[Data excerpts — start]
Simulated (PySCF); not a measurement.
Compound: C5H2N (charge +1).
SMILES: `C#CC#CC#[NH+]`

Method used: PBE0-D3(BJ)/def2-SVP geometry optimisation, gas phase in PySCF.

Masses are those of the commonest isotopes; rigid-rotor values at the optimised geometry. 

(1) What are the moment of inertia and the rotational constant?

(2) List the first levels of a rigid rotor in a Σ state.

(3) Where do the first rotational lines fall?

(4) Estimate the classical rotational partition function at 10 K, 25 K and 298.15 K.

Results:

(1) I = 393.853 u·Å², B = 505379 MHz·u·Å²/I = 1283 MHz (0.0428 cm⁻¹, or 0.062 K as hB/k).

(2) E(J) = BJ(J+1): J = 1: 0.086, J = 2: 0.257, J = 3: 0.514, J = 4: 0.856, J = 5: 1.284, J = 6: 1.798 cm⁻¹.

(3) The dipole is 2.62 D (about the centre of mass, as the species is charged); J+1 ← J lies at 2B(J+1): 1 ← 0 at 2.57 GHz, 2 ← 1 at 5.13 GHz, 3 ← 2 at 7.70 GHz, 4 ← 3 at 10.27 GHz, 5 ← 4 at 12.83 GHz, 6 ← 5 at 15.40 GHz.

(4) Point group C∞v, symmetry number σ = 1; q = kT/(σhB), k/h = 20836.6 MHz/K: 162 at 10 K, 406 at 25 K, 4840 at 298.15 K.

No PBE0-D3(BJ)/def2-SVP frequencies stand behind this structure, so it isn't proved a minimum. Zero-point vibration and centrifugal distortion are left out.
[Data excerpts — finish]

▶ [Work request]: Taking the entries above, print exactly the lines starting at the line with "Compound: C5H2N (charge +1)." and ending at the line with "(4) Point group", both included.

▶ [Your solution]:
Compound: C5H2N (charge +1).
SMILES: `C#CC#CC#[NH+]`

Method used: PBE0-D3(BJ)/def2-SVP geometry optimisation, gas phase in PySCF.

Masses are those of the commonest isotopes; rigid-rotor values at the optimised geometry. 

(1) What are the moment of inertia and the rotational constant?

(2) List the first levels of a rigid rotor in a Σ state.

(3) Where do the first rotational lines fall?

(4) Estimate the classical rotational partition function at 10 K, 25 K and 298.15 K.

Results:

(1) I = 393.853 u·Å², B = 505379 MHz·u·Å²/I = 1283 MHz (0.0428 cm⁻¹, or 0.062 K as hB/k).

(2) E(J) = BJ(J+1): J = 1: 0.086, J = 2: 0.257, J = 3: 0.514, J = 4: 0.856, J = 5: 1.284, J = 6: 1.798 cm⁻¹.

(3) The dipole is 2.62 D (about the centre of mass, as the species is charged); J+1 ← J lies at 2B(J+1): 1 ← 0 at 2.57 GHz, 2 ← 1 at 5.13 GHz, 3 ← 2 at 7.70 GHz, 4 ← 3 at 10.27 GHz, 5 ← 4 at 12.83 GHz, 6 ← 5 at 15.40 GHz.

(4) Point group C∞v, symmetry number σ = 1; q = kT/(σhB), k/h = 20836.6 MHz/K: 162 at 10 K, 406 at 25 K, 4840 at 298.15 K.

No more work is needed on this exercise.